:: REQUIREMENT ::
Please write out each entry below exactly as it appears.

:: DATA RECORDS ::
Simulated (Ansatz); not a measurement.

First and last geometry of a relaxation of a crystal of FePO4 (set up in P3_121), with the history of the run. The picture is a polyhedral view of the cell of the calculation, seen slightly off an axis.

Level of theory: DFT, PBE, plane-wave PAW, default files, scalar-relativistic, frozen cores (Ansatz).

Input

:: RESPONSE BOX ::
Simulated (Ansatz); not a measurement.

First and last geometry of a relaxation of a crystal of FePO4 (set up in P3_121), with the history of the run. The picture is a polyhedral view of the cell of the calculation, seen slightly off an axis.

Level of theory: DFT, PBE, plane-wave PAW, default files, scalar-relativistic, frozen cores (Ansatz).

Input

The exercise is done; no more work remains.